*Work item:*
Output the listing in full. Every line stays exactly as it is.

***

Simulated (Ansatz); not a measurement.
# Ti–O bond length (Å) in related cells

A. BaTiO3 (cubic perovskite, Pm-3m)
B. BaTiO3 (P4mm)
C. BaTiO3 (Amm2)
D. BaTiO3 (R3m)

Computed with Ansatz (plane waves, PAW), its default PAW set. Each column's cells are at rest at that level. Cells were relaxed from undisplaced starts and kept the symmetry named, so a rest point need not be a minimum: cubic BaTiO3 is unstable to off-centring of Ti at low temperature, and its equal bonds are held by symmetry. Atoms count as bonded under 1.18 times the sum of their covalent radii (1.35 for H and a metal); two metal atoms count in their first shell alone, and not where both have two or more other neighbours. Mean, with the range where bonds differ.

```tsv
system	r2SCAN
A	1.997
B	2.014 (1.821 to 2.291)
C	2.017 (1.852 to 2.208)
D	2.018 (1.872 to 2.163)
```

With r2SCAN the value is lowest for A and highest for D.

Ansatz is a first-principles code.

***

*Problem solution:*
Simulated (Ansatz); not a measurement.
# Ti–O bond length (Å) in related cells

A. BaTiO3 (cubic perovskite, Pm-3m)
B. BaTiO3 (P4mm)
C. BaTiO3 (Amm2)
D. BaTiO3 (R3m)

Computed with Ansatz (plane waves, PAW), its default PAW set. Each column's cells are at rest at that level. Cells were relaxed from undisplaced starts and kept the symmetry named, so a rest point need not be a minimum: cubic BaTiO3 is unstable to off-centring of Ti at low temperature, and its equal bonds are held by symmetry. Atoms count as bonded under 1.18 times the sum of their covalent radii (1.35 for H and a metal); two metal atoms count in their first shell alone, and not where both have two or more other neighbours. Mean, with the range where bonds differ.

```tsv
system	r2SCAN
A	1.997
B	2.014 (1.821 to 2.291)
C	2.017 (1.852 to 2.208)
D	2.018 (1.872 to 2.163)
```

With r2SCAN the value is lowest for A and highest for D.

Ansatz is a first-principles code.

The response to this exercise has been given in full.